Provided information
>>>>>
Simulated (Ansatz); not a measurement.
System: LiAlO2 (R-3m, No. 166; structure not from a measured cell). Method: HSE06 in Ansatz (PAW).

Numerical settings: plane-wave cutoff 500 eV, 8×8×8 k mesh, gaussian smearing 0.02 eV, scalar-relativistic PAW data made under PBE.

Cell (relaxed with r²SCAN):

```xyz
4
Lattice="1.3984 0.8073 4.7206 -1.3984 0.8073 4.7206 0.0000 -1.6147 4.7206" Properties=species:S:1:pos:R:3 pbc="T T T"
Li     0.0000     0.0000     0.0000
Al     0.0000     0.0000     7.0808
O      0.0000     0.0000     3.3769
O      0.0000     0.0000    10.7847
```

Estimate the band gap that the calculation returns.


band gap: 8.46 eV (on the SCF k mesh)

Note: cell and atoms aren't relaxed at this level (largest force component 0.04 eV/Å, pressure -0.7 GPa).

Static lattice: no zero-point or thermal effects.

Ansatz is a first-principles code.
<<<<<

Retype, in the same exact form, the lines of the material above from the line holding "Cell (relaxed with" through the line holding "Static lattice: no".

Cell (relaxed with r²SCAN):

```xyz
4
Lattice="1.3984 0.8073 4.7206 -1.3984 0.8073 4.7206 0.0000 -1.6147 4.7206" Properties=species:S:1:pos:R:3 pbc="T T T"
Li     0.0000     0.0000     0.0000
Al     0.0000     0.0000     7.0808
O      0.0000     0.0000     3.3769
O      0.0000     0.0000    10.7847
```

Estimate the band gap that the calculation returns.


band gap: 8.46 eV (on the SCF k mesh)

Note: cell and atoms aren't relaxed at this level (largest force component 0.04 eV/Å, pressure -0.7 GPa).

Static lattice: no zero-point or thermal effects.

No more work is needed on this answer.